» **ACTIVITY**
Nothing in the records may change when you print them out again.

<<<<
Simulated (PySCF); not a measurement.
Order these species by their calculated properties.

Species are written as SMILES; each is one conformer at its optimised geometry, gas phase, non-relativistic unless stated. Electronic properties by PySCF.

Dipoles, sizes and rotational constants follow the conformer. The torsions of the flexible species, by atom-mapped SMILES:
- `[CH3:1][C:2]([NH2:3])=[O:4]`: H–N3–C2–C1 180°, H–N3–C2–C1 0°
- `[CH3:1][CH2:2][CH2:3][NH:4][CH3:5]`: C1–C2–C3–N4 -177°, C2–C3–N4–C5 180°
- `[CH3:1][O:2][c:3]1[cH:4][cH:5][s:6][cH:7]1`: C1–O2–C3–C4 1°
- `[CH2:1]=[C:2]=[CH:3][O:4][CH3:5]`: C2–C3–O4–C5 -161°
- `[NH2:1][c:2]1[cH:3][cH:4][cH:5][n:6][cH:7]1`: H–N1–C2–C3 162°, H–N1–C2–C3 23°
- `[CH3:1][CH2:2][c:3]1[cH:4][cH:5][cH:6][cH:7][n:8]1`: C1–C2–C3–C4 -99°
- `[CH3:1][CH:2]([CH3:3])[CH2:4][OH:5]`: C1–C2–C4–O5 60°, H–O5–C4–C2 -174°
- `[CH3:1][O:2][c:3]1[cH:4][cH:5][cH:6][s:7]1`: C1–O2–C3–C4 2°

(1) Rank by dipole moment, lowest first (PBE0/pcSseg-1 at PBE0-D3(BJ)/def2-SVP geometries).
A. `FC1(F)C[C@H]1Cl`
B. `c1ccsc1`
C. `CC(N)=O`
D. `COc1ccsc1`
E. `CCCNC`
>>>>

» **ANSWER BOX**
Simulated (PySCF); not a measurement.
Order these species by their calculated properties.

Species are written as SMILES; each is one conformer at its optimised geometry, gas phase, non-relativistic unless stated. Electronic properties by PySCF.

Dipoles, sizes and rotational constants follow the conformer. The torsions of the flexible species, by atom-mapped SMILES:
- `[CH3:1][C:2]([NH2:3])=[O:4]`: H–N3–C2–C1 180°, H–N3–C2–C1 0°
- `[CH3:1][CH2:2][CH2:3][NH:4][CH3:5]`: C1–C2–C3–N4 -177°, C2–C3–N4–C5 180°
- `[CH3:1][O:2][c:3]1[cH:4][cH:5][s:6][cH:7]1`: C1–O2–C3–C4 1°
- `[CH2:1]=[C:2]=[CH:3][O:4][CH3:5]`: C2–C3–O4–C5 -161°
- `[NH2:1][c:2]1[cH:3][cH:4][cH:5][n:6][cH:7]1`: H–N1–C2–C3 162°, H–N1–C2–C3 23°
- `[CH3:1][CH2:2][c:3]1[cH:4][cH:5][cH:6][cH:7][n:8]1`: C1–C2–C3–C4 -99°
- `[CH3:1][CH:2]([CH3:3])[CH2:4][OH:5]`: C1–C2–C4–O5 60°, H–O5–C4–C2 -174°
- `[CH3:1][O:2][c:3]1[cH:4][cH:5][cH:6][s:7]1`: C1–O2–C3–C4 2°

(1) Rank by dipole moment, lowest first (PBE0/pcSseg-1 at PBE0-D3(BJ)/def2-SVP geometries).
A. `FC1(F)C[C@H]1Cl`
B. `c1ccsc1`
C. `CC(N)=O`
D. `COc1ccsc1`
E. `CCCNC`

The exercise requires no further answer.